— Recorded data —
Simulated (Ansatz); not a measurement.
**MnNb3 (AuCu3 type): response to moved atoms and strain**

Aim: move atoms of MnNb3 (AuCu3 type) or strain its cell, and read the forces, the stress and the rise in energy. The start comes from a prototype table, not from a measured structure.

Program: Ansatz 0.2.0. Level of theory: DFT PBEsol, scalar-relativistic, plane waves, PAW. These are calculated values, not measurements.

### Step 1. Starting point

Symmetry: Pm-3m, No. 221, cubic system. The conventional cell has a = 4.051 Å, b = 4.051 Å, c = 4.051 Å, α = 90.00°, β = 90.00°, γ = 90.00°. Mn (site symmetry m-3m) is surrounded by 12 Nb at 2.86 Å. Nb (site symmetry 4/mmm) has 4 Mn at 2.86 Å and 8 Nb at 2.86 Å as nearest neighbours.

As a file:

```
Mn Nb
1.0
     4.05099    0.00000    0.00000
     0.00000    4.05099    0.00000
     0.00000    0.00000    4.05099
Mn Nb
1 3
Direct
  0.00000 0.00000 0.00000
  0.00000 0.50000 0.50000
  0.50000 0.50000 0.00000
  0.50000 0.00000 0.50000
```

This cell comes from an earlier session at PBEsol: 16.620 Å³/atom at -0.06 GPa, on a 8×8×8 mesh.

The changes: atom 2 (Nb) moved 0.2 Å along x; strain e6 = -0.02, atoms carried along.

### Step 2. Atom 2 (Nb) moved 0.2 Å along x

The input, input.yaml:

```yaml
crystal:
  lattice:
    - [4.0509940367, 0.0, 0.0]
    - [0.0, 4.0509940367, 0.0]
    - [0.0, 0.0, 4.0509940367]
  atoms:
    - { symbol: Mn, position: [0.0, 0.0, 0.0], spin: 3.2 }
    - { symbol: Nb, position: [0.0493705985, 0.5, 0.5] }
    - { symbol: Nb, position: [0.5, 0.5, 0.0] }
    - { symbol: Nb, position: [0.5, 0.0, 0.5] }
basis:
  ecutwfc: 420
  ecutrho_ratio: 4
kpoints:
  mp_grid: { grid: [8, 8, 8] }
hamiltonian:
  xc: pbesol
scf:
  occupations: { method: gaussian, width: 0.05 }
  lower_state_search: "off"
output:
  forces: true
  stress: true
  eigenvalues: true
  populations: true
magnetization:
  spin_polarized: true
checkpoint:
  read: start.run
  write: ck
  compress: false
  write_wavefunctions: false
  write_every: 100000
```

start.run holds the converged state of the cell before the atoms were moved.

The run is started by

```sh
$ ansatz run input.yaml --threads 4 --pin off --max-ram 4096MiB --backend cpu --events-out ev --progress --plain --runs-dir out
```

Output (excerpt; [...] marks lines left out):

— Activity —
In the listing above, find the line with "Aim: move atoms" and the line with "### Step 1. Starting point"; set down exactly those two lines and every line between them, nothing more.

— Answer box —
Aim: move atoms of MnNb3 (AuCu3 type) or strain its cell, and read the forces, the stress and the rise in energy. The start comes from a prototype table, not from a measured structure.

Program: Ansatz 0.2.0. Level of theory: DFT PBEsol, scalar-relativistic, plane waves, PAW. These are calculated values, not measurements.

### Step 1. Starting point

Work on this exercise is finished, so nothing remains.